Assignment ::
Nothing in the data may change. Copy all of it exactly.

------------------------------------------------------------------------
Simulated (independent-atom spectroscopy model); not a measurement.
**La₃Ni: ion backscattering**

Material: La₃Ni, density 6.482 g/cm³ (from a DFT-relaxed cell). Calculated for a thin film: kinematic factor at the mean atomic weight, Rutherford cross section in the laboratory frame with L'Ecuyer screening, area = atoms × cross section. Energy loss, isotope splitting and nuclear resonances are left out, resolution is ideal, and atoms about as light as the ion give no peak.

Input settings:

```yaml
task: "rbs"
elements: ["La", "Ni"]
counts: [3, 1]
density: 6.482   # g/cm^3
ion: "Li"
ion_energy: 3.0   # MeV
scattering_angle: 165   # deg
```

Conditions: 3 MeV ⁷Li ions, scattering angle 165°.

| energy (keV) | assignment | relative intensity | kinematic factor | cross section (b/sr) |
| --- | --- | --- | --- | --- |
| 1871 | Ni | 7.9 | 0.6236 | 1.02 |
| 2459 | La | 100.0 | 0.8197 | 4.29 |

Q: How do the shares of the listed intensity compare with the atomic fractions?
------------------------------------------------------------------------

Exercise solution ::
Simulated (independent-atom spectroscopy model); not a measurement.
**La₃Ni: ion backscattering**

Material: La₃Ni, density 6.482 g/cm³ (from a DFT-relaxed cell). Calculated for a thin film: kinematic factor at the mean atomic weight, Rutherford cross section in the laboratory frame with L'Ecuyer screening, area = atoms × cross section. Energy loss, isotope splitting and nuclear resonances are left out, resolution is ideal, and atoms about as light as the ion give no peak.

Input settings:

```yaml
task: "rbs"
elements: ["La", "Ni"]
counts: [3, 1]
density: 6.482   # g/cm^3
ion: "Li"
ion_energy: 3.0   # MeV
scattering_angle: 165   # deg
```

Conditions: 3 MeV ⁷Li ions, scattering angle 165°.

| energy (keV) | assignment | relative intensity | kinematic factor | cross section (b/sr) |
| --- | --- | --- | --- | --- |
| 1871 | Ni | 7.9 | 0.6236 | 1.02 |
| 2459 | La | 100.0 | 0.8197 | 4.29 |

Q: How do the shares of the listed intensity compare with the atomic fractions?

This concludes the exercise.